**RECORD SET:**
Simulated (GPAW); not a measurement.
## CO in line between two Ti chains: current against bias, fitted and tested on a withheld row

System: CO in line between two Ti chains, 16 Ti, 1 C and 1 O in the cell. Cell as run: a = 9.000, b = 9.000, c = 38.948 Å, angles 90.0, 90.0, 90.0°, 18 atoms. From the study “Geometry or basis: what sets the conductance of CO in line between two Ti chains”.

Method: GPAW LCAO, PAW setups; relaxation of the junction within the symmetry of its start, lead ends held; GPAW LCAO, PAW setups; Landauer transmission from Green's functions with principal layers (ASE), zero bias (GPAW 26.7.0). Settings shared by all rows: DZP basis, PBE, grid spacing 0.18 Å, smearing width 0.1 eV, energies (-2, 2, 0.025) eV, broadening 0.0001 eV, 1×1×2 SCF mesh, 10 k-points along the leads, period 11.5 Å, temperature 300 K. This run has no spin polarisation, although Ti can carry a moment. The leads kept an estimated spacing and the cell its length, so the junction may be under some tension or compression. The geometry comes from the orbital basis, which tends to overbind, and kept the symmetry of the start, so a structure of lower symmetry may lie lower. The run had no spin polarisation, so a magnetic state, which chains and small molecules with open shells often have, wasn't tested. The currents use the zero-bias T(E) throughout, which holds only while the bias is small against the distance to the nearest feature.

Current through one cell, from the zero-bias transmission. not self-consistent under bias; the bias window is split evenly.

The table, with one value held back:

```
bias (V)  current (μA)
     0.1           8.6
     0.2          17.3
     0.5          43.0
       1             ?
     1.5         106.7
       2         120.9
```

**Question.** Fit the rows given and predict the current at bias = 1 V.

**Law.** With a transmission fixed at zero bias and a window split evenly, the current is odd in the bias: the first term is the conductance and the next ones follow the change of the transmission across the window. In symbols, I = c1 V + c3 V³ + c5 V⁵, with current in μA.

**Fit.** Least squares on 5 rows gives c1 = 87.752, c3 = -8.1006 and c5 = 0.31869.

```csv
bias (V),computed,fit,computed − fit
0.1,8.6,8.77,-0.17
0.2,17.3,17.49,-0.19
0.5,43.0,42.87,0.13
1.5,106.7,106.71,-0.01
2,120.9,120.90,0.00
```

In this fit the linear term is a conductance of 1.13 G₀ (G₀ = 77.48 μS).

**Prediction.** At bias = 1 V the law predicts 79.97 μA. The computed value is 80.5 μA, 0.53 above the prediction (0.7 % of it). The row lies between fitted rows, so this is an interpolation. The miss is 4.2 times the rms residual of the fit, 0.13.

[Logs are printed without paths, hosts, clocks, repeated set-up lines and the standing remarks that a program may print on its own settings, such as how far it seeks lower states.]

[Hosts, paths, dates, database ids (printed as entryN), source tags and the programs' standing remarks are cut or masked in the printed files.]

**BRIEF:**
Please print, exactly and with nothing else, the lines from the first line of the entries through the line containing "Method: GPAW LCAO, PAW".

**EXERCISE SOLUTION:**
Simulated (GPAW); not a measurement.
## CO in line between two Ti chains: current against bias, fitted and tested on a withheld row

System: CO in line between two Ti chains, 16 Ti, 1 C and 1 O in the cell. Cell as run: a = 9.000, b = 9.000, c = 38.948 Å, angles 90.0, 90.0, 90.0°, 18 atoms. From the study “Geometry or basis: what sets the conductance of CO in line between two Ti chains”.

Method: GPAW LCAO, PAW setups; relaxation of the junction within the symmetry of its start, lead ends held; GPAW LCAO, PAW setups; Landauer transmission from Green's functions with principal layers (ASE), zero bias (GPAW 26.7.0). Settings shared by all rows: DZP basis, PBE, grid spacing 0.18 Å, smearing width 0.1 eV, energies (-2, 2, 0.025) eV, broadening 0.0001 eV, 1×1×2 SCF mesh, 10 k-points along the leads, period 11.5 Å, temperature 300 K. This run has no spin polarisation, although Ti can carry a moment. The leads kept an estimated spacing and the cell its length, so the junction may be under some tension or compression. The geometry comes from the orbital basis, which tends to overbind, and kept the symmetry of the start, so a structure of lower symmetry may lie lower. The run had no spin polarisation, so a magnetic state, which chains and small molecules with open shells often have, wasn't tested. The currents use the zero-bias T(E) throughout, which holds only while the bias is small against the distance to the nearest feature.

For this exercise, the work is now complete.